Work instruction
Write down every entry once more, exactly as it reads.

------------------------------------------------------------------------

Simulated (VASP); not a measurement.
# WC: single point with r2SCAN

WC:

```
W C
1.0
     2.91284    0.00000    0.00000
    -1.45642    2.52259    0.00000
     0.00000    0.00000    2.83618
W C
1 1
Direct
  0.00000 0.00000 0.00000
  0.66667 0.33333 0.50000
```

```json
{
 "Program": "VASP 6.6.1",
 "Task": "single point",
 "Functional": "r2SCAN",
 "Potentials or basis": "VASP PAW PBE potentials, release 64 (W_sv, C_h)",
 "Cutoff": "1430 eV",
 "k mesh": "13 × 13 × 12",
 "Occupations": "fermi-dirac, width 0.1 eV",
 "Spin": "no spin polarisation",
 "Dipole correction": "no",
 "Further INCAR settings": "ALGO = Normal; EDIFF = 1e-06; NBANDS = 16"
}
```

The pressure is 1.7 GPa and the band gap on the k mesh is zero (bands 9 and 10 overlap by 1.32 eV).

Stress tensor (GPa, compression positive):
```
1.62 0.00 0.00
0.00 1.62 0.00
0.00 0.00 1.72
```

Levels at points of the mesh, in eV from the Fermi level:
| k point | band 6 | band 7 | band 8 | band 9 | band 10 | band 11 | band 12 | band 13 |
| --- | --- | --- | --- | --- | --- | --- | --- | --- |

------------------------------------------------------------------------

Task response
Simulated (VASP); not a measurement.
# WC: single point with r2SCAN

WC:

```
W C
1.0
     2.91284    0.00000    0.00000
    -1.45642    2.52259    0.00000
     0.00000    0.00000    2.83618
W C
1 1
Direct
  0.00000 0.00000 0.00000
  0.66667 0.33333 0.50000
```

```json
{
 "Program": "VASP 6.6.1",
 "Task": "single point",
 "Functional": "r2SCAN",
 "Potentials or basis": "VASP PAW PBE potentials, release 64 (W_sv, C_h)",
 "Cutoff": "1430 eV",
 "k mesh": "13 × 13 × 12",
 "Occupations": "fermi-dirac, width 0.1 eV",
 "Spin": "no spin polarisation",
 "Dipole correction": "no",
 "Further INCAR settings": "ALGO = Normal; EDIFF = 1e-06; NBANDS = 16"
}
```

The pressure is 1.7 GPa and the band gap on the k mesh is zero (bands 9 and 10 overlap by 1.32 eV).

Stress tensor (GPa, compression positive):
```
1.62 0.00 0.00
0.00 1.62 0.00
0.00 0.00 1.72
```

Levels at points of the mesh, in eV from the Fermi level:
| k point | band 6 | band 7 | band 8 | band 9 | band 10 | band 11 | band 12 | band 13 |
| --- | --- | --- | --- | --- | --- | --- | --- | --- |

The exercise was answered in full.